Here the job is to return only the lines of the material, exactly, from the first one to the line with "Theory: Ansatz 0.2.0, DFT".

:: Exercise data ::
────
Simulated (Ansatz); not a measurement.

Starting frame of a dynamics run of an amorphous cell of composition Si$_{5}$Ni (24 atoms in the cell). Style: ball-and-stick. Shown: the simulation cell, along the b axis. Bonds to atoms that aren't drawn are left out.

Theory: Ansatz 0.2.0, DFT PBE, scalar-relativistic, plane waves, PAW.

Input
────

:: Exercise output ::
Simulated (Ansatz); not a measurement.

Starting frame of a dynamics run of an amorphous cell of composition Si$_{5}$Ni (24 atoms in the cell). Style: ball-and-stick. Shown: the simulation cell, along the b axis. Bonds to atoms that aren't drawn are left out.

Theory: Ansatz 0.2.0, DFT PBE, scalar-relativistic, plane waves, PAW.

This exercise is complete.